Give back the entries in full, exactly as they are written.

Extracted data Start Marker

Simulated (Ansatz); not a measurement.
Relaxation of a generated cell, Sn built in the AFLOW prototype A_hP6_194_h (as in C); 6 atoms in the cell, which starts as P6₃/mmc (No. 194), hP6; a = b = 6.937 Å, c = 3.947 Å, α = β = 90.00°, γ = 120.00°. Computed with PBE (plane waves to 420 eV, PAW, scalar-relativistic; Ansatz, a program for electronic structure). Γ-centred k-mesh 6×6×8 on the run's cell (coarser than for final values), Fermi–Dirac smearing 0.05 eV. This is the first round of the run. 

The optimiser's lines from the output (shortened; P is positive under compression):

Extracted data End Marker

**Exercise output**
Simulated (Ansatz); not a measurement.
Relaxation of a generated cell, Sn built in the AFLOW prototype A_hP6_194_h (as in C); 6 atoms in the cell, which starts as P6₃/mmc (No. 194), hP6; a = b = 6.937 Å, c = 3.947 Å, α = β = 90.00°, γ = 120.00°. Computed with PBE (plane waves to 420 eV, PAW, scalar-relativistic; Ansatz, a program for electronic structure). Γ-centred k-mesh 6×6×8 on the run's cell (coarser than for final values), Fermi–Dirac smearing 0.05 eV. This is the first round of the run. 

The optimiser's lines from the output (shortened; P is positive under compression):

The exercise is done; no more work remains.